SOURCE INFORMATION:
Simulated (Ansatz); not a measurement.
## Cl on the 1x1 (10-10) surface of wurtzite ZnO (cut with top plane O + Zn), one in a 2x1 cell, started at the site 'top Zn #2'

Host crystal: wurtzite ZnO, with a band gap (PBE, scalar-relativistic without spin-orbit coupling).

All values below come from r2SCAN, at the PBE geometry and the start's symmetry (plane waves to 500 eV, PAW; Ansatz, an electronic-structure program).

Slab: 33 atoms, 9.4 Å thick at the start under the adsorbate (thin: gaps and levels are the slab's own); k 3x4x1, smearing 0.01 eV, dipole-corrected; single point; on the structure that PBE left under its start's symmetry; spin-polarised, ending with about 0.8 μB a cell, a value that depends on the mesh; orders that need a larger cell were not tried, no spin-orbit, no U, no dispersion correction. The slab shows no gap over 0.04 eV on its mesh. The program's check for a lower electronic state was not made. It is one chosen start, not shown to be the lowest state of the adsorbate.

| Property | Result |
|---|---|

TASK ITEM:
Retype the listing above, word for word, from its first line to the line containing "Property | Result |", both ends included.

SOLUTION:
Simulated (Ansatz); not a measurement.
## Cl on the 1x1 (10-10) surface of wurtzite ZnO (cut with top plane O + Zn), one in a 2x1 cell, started at the site 'top Zn #2'

Host crystal: wurtzite ZnO, with a band gap (PBE, scalar-relativistic without spin-orbit coupling).

All values below come from r2SCAN, at the PBE geometry and the start's symmetry (plane waves to 500 eV, PAW; Ansatz, an electronic-structure program).

Slab: 33 atoms, 9.4 Å thick at the start under the adsorbate (thin: gaps and levels are the slab's own); k 3x4x1, smearing 0.01 eV, dipole-corrected; single point; on the structure that PBE left under its start's symmetry; spin-polarised, ending with about 0.8 μB a cell, a value that depends on the mesh; orders that need a larger cell were not tried, no spin-orbit, no U, no dispersion correction. The slab shows no gap over 0.04 eV on its mesh. The program's check for a lower electronic state was not made. It is one chosen start, not shown to be the lowest state of the adsorbate.

| Property | Result |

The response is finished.